##### Data excerpts

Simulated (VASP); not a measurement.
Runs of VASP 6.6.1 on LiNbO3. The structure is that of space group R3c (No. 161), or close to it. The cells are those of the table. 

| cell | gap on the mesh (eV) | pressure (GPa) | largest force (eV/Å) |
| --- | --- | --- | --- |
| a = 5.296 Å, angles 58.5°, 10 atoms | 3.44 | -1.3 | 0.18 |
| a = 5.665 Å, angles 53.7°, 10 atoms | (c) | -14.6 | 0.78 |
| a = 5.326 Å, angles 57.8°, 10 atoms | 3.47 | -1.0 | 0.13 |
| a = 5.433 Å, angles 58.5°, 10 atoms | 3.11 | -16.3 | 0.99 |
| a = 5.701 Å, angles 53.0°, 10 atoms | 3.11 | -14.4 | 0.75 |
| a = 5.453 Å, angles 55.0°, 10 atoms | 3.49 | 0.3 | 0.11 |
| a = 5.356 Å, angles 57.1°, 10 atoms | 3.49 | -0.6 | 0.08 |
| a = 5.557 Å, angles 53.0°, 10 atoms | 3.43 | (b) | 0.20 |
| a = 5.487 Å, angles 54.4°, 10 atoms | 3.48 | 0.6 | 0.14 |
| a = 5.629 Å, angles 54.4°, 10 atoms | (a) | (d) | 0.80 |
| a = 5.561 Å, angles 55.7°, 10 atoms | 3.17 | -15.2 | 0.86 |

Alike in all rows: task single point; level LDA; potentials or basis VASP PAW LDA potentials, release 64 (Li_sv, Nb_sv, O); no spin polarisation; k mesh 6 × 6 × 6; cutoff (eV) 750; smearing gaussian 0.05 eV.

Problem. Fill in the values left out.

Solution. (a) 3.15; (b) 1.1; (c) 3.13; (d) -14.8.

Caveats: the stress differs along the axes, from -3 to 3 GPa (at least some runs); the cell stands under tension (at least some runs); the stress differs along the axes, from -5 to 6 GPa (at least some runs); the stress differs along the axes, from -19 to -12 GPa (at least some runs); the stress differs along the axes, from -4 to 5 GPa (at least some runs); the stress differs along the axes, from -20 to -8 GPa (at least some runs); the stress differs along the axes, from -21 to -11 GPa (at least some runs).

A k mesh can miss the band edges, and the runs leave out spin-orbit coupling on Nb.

##########

Exercise =
In the listing above, locate the line containing "0.3 | 0.11 |" and the line containing "Solution. (a) 3.15;". Transcribe those two lines and everything between them, exactly as written.

Reply =
| a = 5.453 Å, angles 55.0°, 10 atoms | 3.49 | 0.3 | 0.11 |
| a = 5.356 Å, angles 57.1°, 10 atoms | 3.49 | -0.6 | 0.08 |
| a = 5.557 Å, angles 53.0°, 10 atoms | 3.43 | (b) | 0.20 |
| a = 5.487 Å, angles 54.4°, 10 atoms | 3.48 | 0.6 | 0.14 |
| a = 5.629 Å, angles 54.4°, 10 atoms | (a) | (d) | 0.80 |
| a = 5.561 Å, angles 55.7°, 10 atoms | 3.17 | -15.2 | 0.86 |

Alike in all rows: task single point; level LDA; potentials or basis VASP PAW LDA potentials, release 64 (Li_sv, Nb_sv, O); no spin polarisation; k mesh 6 × 6 × 6; cutoff (eV) 750; smearing gaussian 0.05 eV.

Problem. Fill in the values left out.

Solution. (a) 3.15; (b) 1.1; (c) 3.13; (d) -14.8.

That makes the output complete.